_Work item_
Repeat exactly, and only, the lines below starting at the line that contains "Fit the shown" and ending at the line that contains "A parabola gives", inclusive of both.

=== Recorded information ===

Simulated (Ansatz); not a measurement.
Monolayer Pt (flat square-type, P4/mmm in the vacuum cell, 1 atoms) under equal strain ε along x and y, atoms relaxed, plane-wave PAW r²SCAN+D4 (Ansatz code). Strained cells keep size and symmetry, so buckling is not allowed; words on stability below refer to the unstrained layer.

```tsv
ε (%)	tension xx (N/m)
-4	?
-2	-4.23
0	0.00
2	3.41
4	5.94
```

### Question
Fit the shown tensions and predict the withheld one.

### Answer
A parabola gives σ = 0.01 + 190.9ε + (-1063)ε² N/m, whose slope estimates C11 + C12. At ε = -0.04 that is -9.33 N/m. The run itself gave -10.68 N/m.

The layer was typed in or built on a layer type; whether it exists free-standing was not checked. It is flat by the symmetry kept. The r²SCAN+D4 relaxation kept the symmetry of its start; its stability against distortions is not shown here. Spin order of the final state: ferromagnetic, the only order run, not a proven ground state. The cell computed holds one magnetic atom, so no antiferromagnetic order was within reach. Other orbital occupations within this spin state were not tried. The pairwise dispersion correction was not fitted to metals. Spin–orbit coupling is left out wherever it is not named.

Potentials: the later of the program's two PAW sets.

===

_Task response_
Fit the shown tensions and predict the withheld one.

### Answer
A parabola gives σ = 0.01 + 190.9ε + (-1063)ε² N/m, whose slope estimates C11 + C12. At ε = -0.04 that is -9.33 N/m. The run itself gave -10.68 N/m.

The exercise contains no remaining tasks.